DATA LISTING:
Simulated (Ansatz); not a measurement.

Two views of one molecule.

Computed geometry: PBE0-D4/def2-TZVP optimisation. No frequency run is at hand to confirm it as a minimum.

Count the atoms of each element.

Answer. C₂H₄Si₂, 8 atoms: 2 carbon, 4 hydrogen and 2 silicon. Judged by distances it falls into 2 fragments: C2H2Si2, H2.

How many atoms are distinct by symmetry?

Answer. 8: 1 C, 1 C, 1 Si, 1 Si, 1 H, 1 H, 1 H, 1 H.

ASSIGNMENT: Write out the data exactly as it stands.

WRITTEN ANSWER:
Simulated (Ansatz); not a measurement.

Two views of one molecule.

Computed geometry: PBE0-D4/def2-TZVP optimisation. No frequency run is at hand to confirm it as a minimum.

Count the atoms of each element.

Answer. C₂H₄Si₂, 8 atoms: 2 carbon, 4 hydrogen and 2 silicon. Judged by distances it falls into 2 fragments: C2H2Si2, H2.

How many atoms are distinct by symmetry?

Answer. 8: 1 C, 1 C, 1 Si, 1 Si, 1 H, 1 H, 1 H, 1 H.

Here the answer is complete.